Work request -
What is needed here is an exact copy of all the records below.

Data to examine -
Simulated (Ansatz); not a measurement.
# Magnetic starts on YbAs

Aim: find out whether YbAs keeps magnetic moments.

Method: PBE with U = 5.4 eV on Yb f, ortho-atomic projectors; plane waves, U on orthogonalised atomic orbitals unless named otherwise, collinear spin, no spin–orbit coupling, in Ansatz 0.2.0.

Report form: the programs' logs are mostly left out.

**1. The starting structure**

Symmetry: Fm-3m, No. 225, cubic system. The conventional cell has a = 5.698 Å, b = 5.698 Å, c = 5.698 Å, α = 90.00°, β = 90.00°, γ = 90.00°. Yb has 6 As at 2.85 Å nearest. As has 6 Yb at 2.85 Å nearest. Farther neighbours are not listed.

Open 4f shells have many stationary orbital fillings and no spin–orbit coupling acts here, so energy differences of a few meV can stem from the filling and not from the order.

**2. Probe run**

Response -
Simulated (Ansatz); not a measurement.
# Magnetic starts on YbAs

Aim: find out whether YbAs keeps magnetic moments.

Method: PBE with U = 5.4 eV on Yb f, ortho-atomic projectors; plane waves, U on orthogonalised atomic orbitals unless named otherwise, collinear spin, no spin–orbit coupling, in Ansatz 0.2.0.

Report form: the programs' logs are mostly left out.

**1. The starting structure**

Symmetry: Fm-3m, No. 225, cubic system. The conventional cell has a = 5.698 Å, b = 5.698 Å, c = 5.698 Å, α = 90.00°, β = 90.00°, γ = 90.00°. Yb has 6 As at 2.85 Å nearest. As has 6 Yb at 2.85 Å nearest. Farther neighbours are not listed.

Open 4f shells have many stationary orbital fillings and no spin–orbit coupling acts here, so energy differences of a few meV can stem from the filling and not from the order.

**2. Probe run**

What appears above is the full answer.